======== Records shown ========

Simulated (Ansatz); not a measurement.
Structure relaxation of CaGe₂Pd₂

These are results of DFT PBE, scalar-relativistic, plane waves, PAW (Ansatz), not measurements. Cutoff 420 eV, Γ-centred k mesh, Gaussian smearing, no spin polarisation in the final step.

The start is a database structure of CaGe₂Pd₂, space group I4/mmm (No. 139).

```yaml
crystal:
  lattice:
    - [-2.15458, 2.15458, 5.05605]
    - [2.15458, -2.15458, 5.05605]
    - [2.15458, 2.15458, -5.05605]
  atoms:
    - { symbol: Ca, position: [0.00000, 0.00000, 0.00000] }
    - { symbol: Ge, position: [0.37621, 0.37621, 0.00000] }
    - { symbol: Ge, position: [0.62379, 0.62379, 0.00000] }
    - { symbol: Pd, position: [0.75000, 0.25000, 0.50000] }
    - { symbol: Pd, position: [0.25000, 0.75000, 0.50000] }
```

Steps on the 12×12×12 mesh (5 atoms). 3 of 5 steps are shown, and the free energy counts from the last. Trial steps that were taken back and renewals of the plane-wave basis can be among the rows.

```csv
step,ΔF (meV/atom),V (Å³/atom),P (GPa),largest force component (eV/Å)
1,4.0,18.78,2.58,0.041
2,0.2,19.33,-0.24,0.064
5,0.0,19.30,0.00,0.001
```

========

▸ Task item
Repeat back the material above verbatim, including every line.

▸ Task solution
Simulated (Ansatz); not a measurement.
Structure relaxation of CaGe₂Pd₂

These are results of DFT PBE, scalar-relativistic, plane waves, PAW (Ansatz), not measurements. Cutoff 420 eV, Γ-centred k mesh, Gaussian smearing, no spin polarisation in the final step.

The start is a database structure of CaGe₂Pd₂, space group I4/mmm (No. 139).

```yaml
crystal:
  lattice:
    - [-2.15458, 2.15458, 5.05605]
    - [2.15458, -2.15458, 5.05605]
    - [2.15458, 2.15458, -5.05605]
  atoms:
    - { symbol: Ca, position: [0.00000, 0.00000, 0.00000] }
    - { symbol: Ge, position: [0.37621, 0.37621, 0.00000] }
    - { symbol: Ge, position: [0.62379, 0.62379, 0.00000] }
    - { symbol: Pd, position: [0.75000, 0.25000, 0.50000] }
    - { symbol: Pd, position: [0.25000, 0.75000, 0.50000] }
```

Steps on the 12×12×12 mesh (5 atoms). 3 of 5 steps are shown, and the free energy counts from the last. Trial steps that were taken back and renewals of the plane-wave basis can be among the rows.

```csv
step,ΔF (meV/atom),V (Å³/atom),P (GPa),largest force component (eV/Å)
1,4.0,18.78,2.58,0.041
2,0.2,19.33,-0.24,0.064
5,0.0,19.30,0.00,0.001
```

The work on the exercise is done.